__REQUIREMENT__
Take the material below and reproduce, word for word, only the lines from the line with "A k mesh can miss the band edges." through the line with "the smearing width.".

__EXTRACTED ENTRIES__
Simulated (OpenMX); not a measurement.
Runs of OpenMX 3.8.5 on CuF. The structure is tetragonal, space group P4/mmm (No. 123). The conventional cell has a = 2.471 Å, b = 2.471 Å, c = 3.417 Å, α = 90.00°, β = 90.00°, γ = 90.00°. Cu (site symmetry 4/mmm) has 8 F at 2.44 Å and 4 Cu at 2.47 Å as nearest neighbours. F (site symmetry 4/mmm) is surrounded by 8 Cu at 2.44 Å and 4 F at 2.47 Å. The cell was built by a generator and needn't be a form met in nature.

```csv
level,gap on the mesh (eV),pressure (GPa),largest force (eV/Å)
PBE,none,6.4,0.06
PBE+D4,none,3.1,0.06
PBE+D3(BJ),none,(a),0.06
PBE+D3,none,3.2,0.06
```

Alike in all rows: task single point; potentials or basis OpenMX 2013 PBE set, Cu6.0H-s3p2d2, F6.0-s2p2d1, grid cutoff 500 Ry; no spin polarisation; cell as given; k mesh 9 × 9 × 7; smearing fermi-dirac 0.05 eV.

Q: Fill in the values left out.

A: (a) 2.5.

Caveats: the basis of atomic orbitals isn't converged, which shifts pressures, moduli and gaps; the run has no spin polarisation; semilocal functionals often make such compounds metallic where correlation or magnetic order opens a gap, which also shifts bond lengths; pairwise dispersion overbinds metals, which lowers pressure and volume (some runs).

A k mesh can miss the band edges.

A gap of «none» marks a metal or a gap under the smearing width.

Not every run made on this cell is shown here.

__TASK SOLUTION__
A k mesh can miss the band edges.

A gap of «none» marks a metal or a gap under the smearing width.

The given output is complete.